**Data for review**
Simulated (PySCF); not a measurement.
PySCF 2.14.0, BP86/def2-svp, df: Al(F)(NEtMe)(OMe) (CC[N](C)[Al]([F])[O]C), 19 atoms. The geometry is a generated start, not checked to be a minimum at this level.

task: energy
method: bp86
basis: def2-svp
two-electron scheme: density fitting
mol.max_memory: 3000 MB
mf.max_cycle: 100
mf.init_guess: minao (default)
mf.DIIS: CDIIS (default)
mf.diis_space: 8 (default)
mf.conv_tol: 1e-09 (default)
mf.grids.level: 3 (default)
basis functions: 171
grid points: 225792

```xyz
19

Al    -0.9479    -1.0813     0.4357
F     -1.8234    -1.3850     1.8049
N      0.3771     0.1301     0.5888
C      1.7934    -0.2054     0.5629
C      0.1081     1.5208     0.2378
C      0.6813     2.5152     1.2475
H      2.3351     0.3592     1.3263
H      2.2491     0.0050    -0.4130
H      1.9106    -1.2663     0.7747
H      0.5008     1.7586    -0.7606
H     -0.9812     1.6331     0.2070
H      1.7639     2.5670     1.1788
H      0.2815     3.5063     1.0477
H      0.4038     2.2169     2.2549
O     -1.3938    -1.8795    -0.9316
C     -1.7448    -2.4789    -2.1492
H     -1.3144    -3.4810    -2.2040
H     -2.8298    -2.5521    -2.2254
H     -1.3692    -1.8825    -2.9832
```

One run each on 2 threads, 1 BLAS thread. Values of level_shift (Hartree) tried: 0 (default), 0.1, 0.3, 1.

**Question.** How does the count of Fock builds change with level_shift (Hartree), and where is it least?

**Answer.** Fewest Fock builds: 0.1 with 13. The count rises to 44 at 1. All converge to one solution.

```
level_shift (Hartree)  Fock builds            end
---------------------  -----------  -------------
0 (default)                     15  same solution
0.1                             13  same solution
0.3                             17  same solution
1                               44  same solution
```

**Work task**
Only the lines above starting with the one with "mf.DIIS: CDIIS (default)" and going through the one with "One run each" are to be copied, word for word and with both ends kept.

**Reply**
mf.DIIS: CDIIS (default)
mf.diis_space: 8 (default)
mf.conv_tol: 1e-09 (default)
mf.grids.level: 3 (default)
basis functions: 171
grid points: 225792

```xyz
19

Al    -0.9479    -1.0813     0.4357
F     -1.8234    -1.3850     1.8049
N      0.3771     0.1301     0.5888
C      1.7934    -0.2054     0.5629
C      0.1081     1.5208     0.2378
C      0.6813     2.5152     1.2475
H      2.3351     0.3592     1.3263
H      2.2491     0.0050    -0.4130
H      1.9106    -1.2663     0.7747
H      0.5008     1.7586    -0.7606
H     -0.9812     1.6331     0.2070
H      1.7639     2.5670     1.1788
H      0.2815     3.5063     1.0477
H      0.4038     2.2169     2.2549
O     -1.3938    -1.8795    -0.9316
C     -1.7448    -2.4789    -2.1492
H     -1.3144    -3.4810    -2.2040
H     -2.8298    -2.5521    -2.2254
H     -1.3692    -1.8825    -2.9832
```

One run each on 2 threads, 1 BLAS thread. Values of level_shift (Hartree) tried: 0 (default), 0.1, 0.3, 1.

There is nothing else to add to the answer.